_Work task_: Please reproduce the records, omitting nothing and changing nothing.

_Dataset content_:
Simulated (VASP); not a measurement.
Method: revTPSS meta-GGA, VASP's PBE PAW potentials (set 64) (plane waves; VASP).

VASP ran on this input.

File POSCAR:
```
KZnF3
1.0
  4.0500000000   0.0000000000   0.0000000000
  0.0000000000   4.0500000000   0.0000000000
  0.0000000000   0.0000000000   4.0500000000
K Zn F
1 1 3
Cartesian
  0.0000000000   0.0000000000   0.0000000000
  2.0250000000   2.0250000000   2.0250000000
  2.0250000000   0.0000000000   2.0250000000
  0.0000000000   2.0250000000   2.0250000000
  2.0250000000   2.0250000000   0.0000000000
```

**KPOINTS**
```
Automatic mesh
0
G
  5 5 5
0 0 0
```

_Reply_:
Simulated (VASP); not a measurement.
Method: revTPSS meta-GGA, VASP's PBE PAW potentials (set 64) (plane waves; VASP).

VASP ran on this input.

File POSCAR:
```
KZnF3
1.0
  4.0500000000   0.0000000000   0.0000000000
  0.0000000000   4.0500000000   0.0000000000
  0.0000000000   0.0000000000   4.0500000000
K Zn F
1 1 3
Cartesian
  0.0000000000   0.0000000000   0.0000000000
  2.0250000000   2.0250000000   2.0250000000
  2.0250000000   0.0000000000   2.0250000000
  0.0000000000   2.0250000000   2.0250000000
  2.0250000000   2.0250000000   0.0000000000
```

**KPOINTS**
```
Automatic mesh
0
G
  5 5 5
0 0 0
```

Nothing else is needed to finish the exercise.